__________

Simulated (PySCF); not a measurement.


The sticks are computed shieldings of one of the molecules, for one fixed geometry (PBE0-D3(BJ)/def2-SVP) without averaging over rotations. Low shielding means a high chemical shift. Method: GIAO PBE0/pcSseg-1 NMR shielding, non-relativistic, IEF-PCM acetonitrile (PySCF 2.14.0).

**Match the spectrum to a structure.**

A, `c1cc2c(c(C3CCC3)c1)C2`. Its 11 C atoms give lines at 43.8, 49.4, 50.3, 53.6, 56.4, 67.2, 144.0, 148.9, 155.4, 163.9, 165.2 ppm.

__________

▶ [ASSIGNMENT] All of the material above is to be retyped word for word.

▶ [TASK RESPONSE]
Simulated (PySCF); not a measurement.


The sticks are computed shieldings of one of the molecules, for one fixed geometry (PBE0-D3(BJ)/def2-SVP) without averaging over rotations. Low shielding means a high chemical shift. Method: GIAO PBE0/pcSseg-1 NMR shielding, non-relativistic, IEF-PCM acetonitrile (PySCF 2.14.0).

**Match the spectrum to a structure.**

A, `c1cc2c(c(C3CCC3)c1)C2`. Its 11 C atoms give lines at 43.8, 49.4, 50.3, 53.6, 56.4, 67.2, 144.0, 148.9, 155.4, 163.9, 165.2 ppm.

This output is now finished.